Please write out exactly the lines of the data below from the line holding "- Pressure: -0.2 GPa" through the line holding "Caveat: the run has no spin polarisation.", and leave out the rest.

········

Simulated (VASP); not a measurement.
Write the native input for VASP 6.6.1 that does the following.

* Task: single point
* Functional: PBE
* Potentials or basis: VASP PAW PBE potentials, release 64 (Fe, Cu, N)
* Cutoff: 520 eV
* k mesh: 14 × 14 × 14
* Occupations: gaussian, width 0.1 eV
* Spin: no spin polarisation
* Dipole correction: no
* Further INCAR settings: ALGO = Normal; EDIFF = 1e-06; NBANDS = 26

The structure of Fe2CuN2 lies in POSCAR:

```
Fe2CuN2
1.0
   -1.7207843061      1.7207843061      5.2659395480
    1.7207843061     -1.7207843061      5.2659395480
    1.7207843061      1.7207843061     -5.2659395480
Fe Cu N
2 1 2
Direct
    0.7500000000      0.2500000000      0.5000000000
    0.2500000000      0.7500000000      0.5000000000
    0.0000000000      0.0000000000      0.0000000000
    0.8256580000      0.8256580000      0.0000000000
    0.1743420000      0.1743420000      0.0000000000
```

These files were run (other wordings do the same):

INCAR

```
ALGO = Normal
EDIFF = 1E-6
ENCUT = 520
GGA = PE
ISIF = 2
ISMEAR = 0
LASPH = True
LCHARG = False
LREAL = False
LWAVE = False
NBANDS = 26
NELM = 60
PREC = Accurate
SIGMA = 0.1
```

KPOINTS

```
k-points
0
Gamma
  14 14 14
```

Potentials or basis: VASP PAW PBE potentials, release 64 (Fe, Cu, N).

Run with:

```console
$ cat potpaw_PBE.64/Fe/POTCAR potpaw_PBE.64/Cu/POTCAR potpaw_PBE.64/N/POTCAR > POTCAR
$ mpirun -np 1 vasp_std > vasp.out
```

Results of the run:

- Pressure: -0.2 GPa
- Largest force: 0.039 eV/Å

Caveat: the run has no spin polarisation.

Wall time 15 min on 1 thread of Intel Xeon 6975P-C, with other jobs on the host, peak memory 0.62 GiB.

········

-- TASK ANSWER --
- Pressure: -0.2 GPa
- Largest force: 0.039 eV/Å

Caveat: the run has no spin polarisation.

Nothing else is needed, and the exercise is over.